#### Data excerpts ####

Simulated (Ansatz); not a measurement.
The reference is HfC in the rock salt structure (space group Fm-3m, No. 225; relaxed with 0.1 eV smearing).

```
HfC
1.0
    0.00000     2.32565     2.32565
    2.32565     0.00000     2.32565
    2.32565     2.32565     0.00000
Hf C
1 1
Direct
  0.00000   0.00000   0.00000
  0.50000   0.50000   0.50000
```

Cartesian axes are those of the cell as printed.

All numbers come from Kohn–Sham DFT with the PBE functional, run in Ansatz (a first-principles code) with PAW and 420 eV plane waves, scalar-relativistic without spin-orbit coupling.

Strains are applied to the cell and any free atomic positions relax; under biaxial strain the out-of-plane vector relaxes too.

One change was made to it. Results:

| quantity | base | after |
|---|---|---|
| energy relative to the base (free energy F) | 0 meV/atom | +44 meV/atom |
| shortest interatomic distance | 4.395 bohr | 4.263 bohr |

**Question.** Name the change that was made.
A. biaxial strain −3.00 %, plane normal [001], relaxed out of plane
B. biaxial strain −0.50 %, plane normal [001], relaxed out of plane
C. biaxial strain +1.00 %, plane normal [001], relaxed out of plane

####

Give every entry again, exactly as it reads.

Simulated (Ansatz); not a measurement.
The reference is HfC in the rock salt structure (space group Fm-3m, No. 225; relaxed with 0.1 eV smearing).

```
HfC
1.0
    0.00000     2.32565     2.32565
    2.32565     0.00000     2.32565
    2.32565     2.32565     0.00000
Hf C
1 1
Direct
  0.00000   0.00000   0.00000
  0.50000   0.50000   0.50000
```

Cartesian axes are those of the cell as printed.

All numbers come from Kohn–Sham DFT with the PBE functional, run in Ansatz (a first-principles code) with PAW and 420 eV plane waves, scalar-relativistic without spin-orbit coupling.

Strains are applied to the cell and any free atomic positions relax; under biaxial strain the out-of-plane vector relaxes too.

One change was made to it. Results:

| quantity | base | after |
|---|---|---|
| energy relative to the base (free energy F) | 0 meV/atom | +44 meV/atom |
| shortest interatomic distance | 4.395 bohr | 4.263 bohr |

**Question.** Name the change that was made.
A. biaxial strain −3.00 %, plane normal [001], relaxed out of plane
B. biaxial strain −0.50 %, plane normal [001], relaxed out of plane
C. biaxial strain +1.00 %, plane normal [001], relaxed out of plane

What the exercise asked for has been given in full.